Brief. Starting at the top of the listing below, copy each line exactly, stopping after the line that contains "The calculation finished".

*****

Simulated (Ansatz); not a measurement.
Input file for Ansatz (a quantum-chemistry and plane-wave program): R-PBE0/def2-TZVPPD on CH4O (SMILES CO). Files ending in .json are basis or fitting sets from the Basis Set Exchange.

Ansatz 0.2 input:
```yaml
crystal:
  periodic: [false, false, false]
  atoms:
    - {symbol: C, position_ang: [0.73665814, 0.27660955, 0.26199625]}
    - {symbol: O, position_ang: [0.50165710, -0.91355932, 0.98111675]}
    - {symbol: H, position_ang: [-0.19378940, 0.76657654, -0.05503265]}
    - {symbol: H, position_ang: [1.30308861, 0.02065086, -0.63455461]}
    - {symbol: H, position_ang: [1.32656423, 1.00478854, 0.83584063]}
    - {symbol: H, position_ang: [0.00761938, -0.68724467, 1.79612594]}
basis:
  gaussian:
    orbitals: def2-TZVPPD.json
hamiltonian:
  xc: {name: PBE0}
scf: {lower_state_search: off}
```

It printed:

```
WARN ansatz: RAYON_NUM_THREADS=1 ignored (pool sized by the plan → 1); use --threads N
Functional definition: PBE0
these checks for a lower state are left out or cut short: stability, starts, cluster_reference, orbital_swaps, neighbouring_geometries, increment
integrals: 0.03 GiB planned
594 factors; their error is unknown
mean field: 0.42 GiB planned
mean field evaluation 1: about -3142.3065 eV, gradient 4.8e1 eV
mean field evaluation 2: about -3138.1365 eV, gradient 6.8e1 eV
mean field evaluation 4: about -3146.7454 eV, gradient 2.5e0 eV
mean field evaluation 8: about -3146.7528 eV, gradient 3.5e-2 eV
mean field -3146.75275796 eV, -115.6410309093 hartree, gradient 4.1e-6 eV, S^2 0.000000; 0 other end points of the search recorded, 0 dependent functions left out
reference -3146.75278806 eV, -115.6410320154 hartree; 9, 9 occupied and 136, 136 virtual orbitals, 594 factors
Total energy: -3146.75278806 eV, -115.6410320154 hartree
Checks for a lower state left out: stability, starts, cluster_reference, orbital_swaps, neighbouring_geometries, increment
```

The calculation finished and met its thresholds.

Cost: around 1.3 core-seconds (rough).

*****

Response area.
Simulated (Ansatz); not a measurement.
Input file for Ansatz (a quantum-chemistry and plane-wave program): R-PBE0/def2-TZVPPD on CH4O (SMILES CO). Files ending in .json are basis or fitting sets from the Basis Set Exchange.

Ansatz 0.2 input:
```yaml
crystal:
  periodic: [false, false, false]
  atoms:
    - {symbol: C, position_ang: [0.73665814, 0.27660955, 0.26199625]}
    - {symbol: O, position_ang: [0.50165710, -0.91355932, 0.98111675]}
    - {symbol: H, position_ang: [-0.19378940, 0.76657654, -0.05503265]}
    - {symbol: H, position_ang: [1.30308861, 0.02065086, -0.63455461]}
    - {symbol: H, position_ang: [1.32656423, 1.00478854, 0.83584063]}
    - {symbol: H, position_ang: [0.00761938, -0.68724467, 1.79612594]}
basis:
  gaussian:
    orbitals: def2-TZVPPD.json
hamiltonian:
  xc: {name: PBE0}
scf: {lower_state_search: off}
```

It printed:

```
WARN ansatz: RAYON_NUM_THREADS=1 ignored (pool sized by the plan → 1); use --threads N
Functional definition: PBE0
these checks for a lower state are left out or cut short: stability, starts, cluster_reference, orbital_swaps, neighbouring_geometries, increment
integrals: 0.03 GiB planned
594 factors; their error is unknown
mean field: 0.42 GiB planned
mean field evaluation 1: about -3142.3065 eV, gradient 4.8e1 eV
mean field evaluation 2: about -3138.1365 eV, gradient 6.8e1 eV
mean field evaluation 4: about -3146.7454 eV, gradient 2.5e0 eV
mean field evaluation 8: about -3146.7528 eV, gradient 3.5e-2 eV
mean field -3146.75275796 eV, -115.6410309093 hartree, gradient 4.1e-6 eV, S^2 0.000000; 0 other end points of the search recorded, 0 dependent functions left out
reference -3146.75278806 eV, -115.6410320154 hartree; 9, 9 occupied and 136, 136 virtual orbitals, 594 factors
Total energy: -3146.75278806 eV, -115.6410320154 hartree
Checks for a lower state left out: stability, starts, cluster_reference, orbital_swaps, neighbouring_geometries, increment
```

The calculation finished and met its thresholds.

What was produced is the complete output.